Work item:
Write out again the entries from the first line to the line that includes "The slice is", keeping both of those lines.

Extracted information:
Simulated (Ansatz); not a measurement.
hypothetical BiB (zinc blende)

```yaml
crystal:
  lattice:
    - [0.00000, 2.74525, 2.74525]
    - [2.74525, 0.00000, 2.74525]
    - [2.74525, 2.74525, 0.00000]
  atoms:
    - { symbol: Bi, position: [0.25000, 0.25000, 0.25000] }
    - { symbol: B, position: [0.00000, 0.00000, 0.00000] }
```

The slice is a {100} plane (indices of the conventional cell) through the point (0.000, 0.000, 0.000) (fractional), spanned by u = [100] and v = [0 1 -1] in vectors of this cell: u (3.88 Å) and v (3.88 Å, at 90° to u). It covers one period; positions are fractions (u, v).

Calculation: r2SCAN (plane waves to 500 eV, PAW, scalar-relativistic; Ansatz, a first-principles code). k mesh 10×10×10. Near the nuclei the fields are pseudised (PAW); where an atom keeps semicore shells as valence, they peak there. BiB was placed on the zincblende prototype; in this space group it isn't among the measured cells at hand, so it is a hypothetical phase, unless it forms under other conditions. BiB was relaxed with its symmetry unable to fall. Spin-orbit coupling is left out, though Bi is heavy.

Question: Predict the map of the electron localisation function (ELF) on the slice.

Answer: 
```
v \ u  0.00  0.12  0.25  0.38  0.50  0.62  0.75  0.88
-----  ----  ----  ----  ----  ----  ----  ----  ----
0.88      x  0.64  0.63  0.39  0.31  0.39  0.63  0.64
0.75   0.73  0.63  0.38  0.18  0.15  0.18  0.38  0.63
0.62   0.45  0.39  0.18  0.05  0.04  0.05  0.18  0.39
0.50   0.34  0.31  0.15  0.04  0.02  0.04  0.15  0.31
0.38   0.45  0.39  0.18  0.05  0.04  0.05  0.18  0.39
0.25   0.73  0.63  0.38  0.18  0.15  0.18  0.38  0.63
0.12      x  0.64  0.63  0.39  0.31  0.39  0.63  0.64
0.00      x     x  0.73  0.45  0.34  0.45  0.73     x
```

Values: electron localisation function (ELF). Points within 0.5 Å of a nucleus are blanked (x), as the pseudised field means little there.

Answer box:
Simulated (Ansatz); not a measurement.
hypothetical BiB (zinc blende)

```yaml
crystal:
  lattice:
    - [0.00000, 2.74525, 2.74525]
    - [2.74525, 0.00000, 2.74525]
    - [2.74525, 2.74525, 0.00000]
  atoms:
    - { symbol: Bi, position: [0.25000, 0.25000, 0.25000] }
    - { symbol: B, position: [0.00000, 0.00000, 0.00000] }
```

The slice is a {100} plane (indices of the conventional cell) through the point (0.000, 0.000, 0.000) (fractional), spanned by u = [100] and v = [0 1 -1] in vectors of this cell: u (3.88 Å) and v (3.88 Å, at 90° to u). It covers one period; positions are fractions (u, v).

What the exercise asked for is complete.